## Work instruction
From the records below, transcribe only the lines running from the one with "3 | 11.28 |" through the one with "Å | Re | Im |". Keep both of those end lines.

□ □ □ □ □

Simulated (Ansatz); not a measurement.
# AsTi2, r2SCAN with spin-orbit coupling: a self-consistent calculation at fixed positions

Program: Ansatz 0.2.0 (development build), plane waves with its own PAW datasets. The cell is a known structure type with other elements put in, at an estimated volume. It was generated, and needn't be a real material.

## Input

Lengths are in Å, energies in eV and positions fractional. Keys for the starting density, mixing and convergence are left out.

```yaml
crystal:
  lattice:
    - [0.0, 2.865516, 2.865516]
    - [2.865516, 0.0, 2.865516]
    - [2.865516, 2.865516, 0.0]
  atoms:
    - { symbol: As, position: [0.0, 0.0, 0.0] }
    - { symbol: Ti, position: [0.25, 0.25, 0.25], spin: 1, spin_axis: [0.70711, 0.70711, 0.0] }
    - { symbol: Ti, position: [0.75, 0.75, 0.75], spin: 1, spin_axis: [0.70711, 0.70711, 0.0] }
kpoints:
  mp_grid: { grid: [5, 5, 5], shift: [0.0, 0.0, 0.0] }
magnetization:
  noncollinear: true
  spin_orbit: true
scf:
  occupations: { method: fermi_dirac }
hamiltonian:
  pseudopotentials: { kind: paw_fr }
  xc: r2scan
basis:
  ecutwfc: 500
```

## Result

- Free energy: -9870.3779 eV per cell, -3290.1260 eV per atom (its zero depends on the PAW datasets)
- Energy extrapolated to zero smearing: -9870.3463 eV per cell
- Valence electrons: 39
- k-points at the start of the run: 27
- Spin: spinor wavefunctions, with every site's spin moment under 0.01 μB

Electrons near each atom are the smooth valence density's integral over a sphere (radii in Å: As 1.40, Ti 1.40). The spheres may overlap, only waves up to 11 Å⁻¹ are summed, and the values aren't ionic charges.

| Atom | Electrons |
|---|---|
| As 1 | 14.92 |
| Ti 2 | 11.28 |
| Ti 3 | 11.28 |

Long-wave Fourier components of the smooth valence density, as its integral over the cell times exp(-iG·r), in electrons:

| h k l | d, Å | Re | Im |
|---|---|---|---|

□ □ □ □ □

## Answer area
| Ti 3 | 11.28 |

Long-wave Fourier components of the smooth valence density, as its integral over the cell times exp(-iG·r), in electrons:

| h k l | d, Å | Re | Im |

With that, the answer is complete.